REQUIRED ACTION: Copy out, unchanged, every line from the start of the records to the line that contains "0.29 | indirect | Γ | M |", and stop there.

[Opening DATA RECORDS section]

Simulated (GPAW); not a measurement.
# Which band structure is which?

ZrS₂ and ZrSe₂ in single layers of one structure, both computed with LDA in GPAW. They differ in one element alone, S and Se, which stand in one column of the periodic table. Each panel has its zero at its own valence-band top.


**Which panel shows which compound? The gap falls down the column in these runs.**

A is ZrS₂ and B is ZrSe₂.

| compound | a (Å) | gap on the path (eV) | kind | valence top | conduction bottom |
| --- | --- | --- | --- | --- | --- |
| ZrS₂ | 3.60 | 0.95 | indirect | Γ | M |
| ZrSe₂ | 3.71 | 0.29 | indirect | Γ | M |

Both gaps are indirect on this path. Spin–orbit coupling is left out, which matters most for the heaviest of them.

[Closing DATA RECORDS section]

TASK RESPONSE:
Simulated (GPAW); not a measurement.
# Which band structure is which?

ZrS₂ and ZrSe₂ in single layers of one structure, both computed with LDA in GPAW. They differ in one element alone, S and Se, which stand in one column of the periodic table. Each panel has its zero at its own valence-band top.


**Which panel shows which compound? The gap falls down the column in these runs.**

A is ZrS₂ and B is ZrSe₂.

| compound | a (Å) | gap on the path (eV) | kind | valence top | conduction bottom |
| --- | --- | --- | --- | --- | --- |
| ZrS₂ | 3.60 | 0.95 | indirect | Γ | M |
| ZrSe₂ | 3.71 | 0.29 | indirect | Γ | M |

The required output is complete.